Entries provided:
*** Block opens ***
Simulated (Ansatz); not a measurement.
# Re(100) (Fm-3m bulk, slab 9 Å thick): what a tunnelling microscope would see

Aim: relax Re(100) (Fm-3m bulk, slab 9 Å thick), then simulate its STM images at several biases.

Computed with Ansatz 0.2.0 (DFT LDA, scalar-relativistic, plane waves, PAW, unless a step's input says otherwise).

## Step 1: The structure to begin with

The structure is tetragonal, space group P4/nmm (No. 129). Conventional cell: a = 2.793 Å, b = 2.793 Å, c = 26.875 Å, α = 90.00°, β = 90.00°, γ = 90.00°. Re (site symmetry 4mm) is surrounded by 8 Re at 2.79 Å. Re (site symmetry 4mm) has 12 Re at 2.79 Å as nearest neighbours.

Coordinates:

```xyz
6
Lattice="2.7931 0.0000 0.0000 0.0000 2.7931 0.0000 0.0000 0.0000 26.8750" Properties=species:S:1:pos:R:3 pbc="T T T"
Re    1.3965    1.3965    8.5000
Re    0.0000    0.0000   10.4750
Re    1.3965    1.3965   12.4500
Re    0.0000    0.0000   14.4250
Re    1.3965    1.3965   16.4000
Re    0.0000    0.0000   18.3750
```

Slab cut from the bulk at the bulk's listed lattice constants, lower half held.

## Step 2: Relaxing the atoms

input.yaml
*** Block closes ***

Exercise: Return a faithful copy of all the records above.

Written reply:
Simulated (Ansatz); not a measurement.
# Re(100) (Fm-3m bulk, slab 9 Å thick): what a tunnelling microscope would see

Aim: relax Re(100) (Fm-3m bulk, slab 9 Å thick), then simulate its STM images at several biases.

Computed with Ansatz 0.2.0 (DFT LDA, scalar-relativistic, plane waves, PAW, unless a step's input says otherwise).

## Step 1: The structure to begin with

The structure is tetragonal, space group P4/nmm (No. 129). Conventional cell: a = 2.793 Å, b = 2.793 Å, c = 26.875 Å, α = 90.00°, β = 90.00°, γ = 90.00°. Re (site symmetry 4mm) is surrounded by 8 Re at 2.79 Å. Re (site symmetry 4mm) has 12 Re at 2.79 Å as nearest neighbours.

Coordinates:

```xyz
6
Lattice="2.7931 0.0000 0.0000 0.0000 2.7931 0.0000 0.0000 0.0000 26.8750" Properties=species:S:1:pos:R:3 pbc="T T T"
Re    1.3965    1.3965    8.5000
Re    0.0000    0.0000   10.4750
Re    1.3965    1.3965   12.4500
Re    0.0000    0.0000   14.4250
Re    1.3965    1.3965   16.4000
Re    0.0000    0.0000   18.3750
```

Slab cut from the bulk at the bulk's listed lattice constants, lower half held.

## Step 2: Relaxing the atoms

input.yaml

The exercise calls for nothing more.